--------------------------------------------------

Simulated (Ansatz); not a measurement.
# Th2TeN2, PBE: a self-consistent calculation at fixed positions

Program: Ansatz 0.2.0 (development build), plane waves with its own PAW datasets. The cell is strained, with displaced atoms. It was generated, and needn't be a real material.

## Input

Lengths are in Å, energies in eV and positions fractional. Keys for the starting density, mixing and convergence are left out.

--------------------------------------------------

REQUIREMENT:
Restate every record exactly, leaving nothing out.

TASK SOLUTION:
Simulated (Ansatz); not a measurement.
# Th2TeN2, PBE: a self-consistent calculation at fixed positions

Program: Ansatz 0.2.0 (development build), plane waves with its own PAW datasets. The cell is strained, with displaced atoms. It was generated, and needn't be a real material.

## Input

Lengths are in Å, energies in eV and positions fractional. Keys for the starting density, mixing and convergence are left out.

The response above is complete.